Recorded information START
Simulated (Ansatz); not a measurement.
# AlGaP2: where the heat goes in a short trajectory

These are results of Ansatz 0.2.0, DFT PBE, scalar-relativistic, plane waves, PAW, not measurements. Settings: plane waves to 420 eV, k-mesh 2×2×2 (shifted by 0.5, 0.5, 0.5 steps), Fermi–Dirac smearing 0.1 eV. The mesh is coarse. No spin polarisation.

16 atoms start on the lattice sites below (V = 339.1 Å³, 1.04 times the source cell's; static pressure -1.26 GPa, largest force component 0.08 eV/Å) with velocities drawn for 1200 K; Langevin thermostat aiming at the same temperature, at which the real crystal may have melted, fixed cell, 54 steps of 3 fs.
Recorded information END

■ Exercise
Starting at the first line of the data above, please restate word for word every line up to and including the one that holds "These are results", and add nothing else.

■ Exercise output
Simulated (Ansatz); not a measurement.
# AlGaP2: where the heat goes in a short trajectory

These are results of Ansatz 0.2.0, DFT PBE, scalar-relativistic, plane waves, PAW, not measurements. Settings: plane waves to 420 eV, k-mesh 2×2×2 (shifted by 0.5, 0.5, 0.5 steps), Fermi–Dirac smearing 0.1 eV. The mesh is coarse. No spin polarisation.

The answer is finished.